**Supplied records:**
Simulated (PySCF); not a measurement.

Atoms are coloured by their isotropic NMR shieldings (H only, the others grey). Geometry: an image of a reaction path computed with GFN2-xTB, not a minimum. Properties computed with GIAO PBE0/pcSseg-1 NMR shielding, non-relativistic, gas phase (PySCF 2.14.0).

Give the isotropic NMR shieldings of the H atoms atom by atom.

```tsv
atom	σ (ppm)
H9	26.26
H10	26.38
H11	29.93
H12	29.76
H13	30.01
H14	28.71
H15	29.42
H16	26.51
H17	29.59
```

**Work instruction:** Every line from the start of the listing through the line with "Atoms are coloured" should be reproduced exactly, and no other line.

**Response area:**
Simulated (PySCF); not a measurement.

Atoms are coloured by their isotropic NMR shieldings (H only, the others grey). Geometry: an image of a reaction path computed with GFN2-xTB, not a minimum. Properties computed with GIAO PBE0/pcSseg-1 NMR shielding, non-relativistic, gas phase (PySCF 2.14.0).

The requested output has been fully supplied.